* WORK TASK
Write out the material below exactly, with no line missing.

(DATA EXCERPTS begins)
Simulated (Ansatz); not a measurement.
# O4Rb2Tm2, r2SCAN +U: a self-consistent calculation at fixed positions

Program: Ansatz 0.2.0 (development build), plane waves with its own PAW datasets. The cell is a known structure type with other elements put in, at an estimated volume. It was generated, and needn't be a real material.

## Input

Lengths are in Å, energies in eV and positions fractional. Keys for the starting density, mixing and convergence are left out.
(DATA EXCERPTS ends)

* ANSWER AREA
Simulated (Ansatz); not a measurement.
# O4Rb2Tm2, r2SCAN +U: a self-consistent calculation at fixed positions

Program: Ansatz 0.2.0 (development build), plane waves with its own PAW datasets. The cell is a known structure type with other elements put in, at an estimated volume. It was generated, and needn't be a real material.

## Input

Lengths are in Å, energies in eV and positions fractional. Keys for the starting density, mixing and convergence are left out.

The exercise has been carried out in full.